▸ Raw data
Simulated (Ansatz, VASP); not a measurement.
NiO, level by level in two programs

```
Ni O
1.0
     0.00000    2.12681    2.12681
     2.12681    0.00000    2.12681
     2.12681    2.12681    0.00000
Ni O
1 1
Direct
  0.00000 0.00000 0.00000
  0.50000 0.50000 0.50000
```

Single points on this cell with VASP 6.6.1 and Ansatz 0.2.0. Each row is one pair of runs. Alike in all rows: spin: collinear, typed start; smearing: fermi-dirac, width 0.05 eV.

▸ Brief
May I have the entries returned exactly, with every line in place?

▸ Problem solution
Simulated (Ansatz, VASP); not a measurement.
NiO, level by level in two programs

```
Ni O
1.0
     0.00000    2.12681    2.12681
     2.12681    0.00000    2.12681
     2.12681    2.12681    0.00000
Ni O
1 1
Direct
  0.00000 0.00000 0.00000
  0.50000 0.50000 0.50000
```

Single points on this cell with VASP 6.6.1 and Ansatz 0.2.0. Each row is one pair of runs. Alike in all rows: spin: collinear, typed start; smearing: fermi-dirac, width 0.05 eV.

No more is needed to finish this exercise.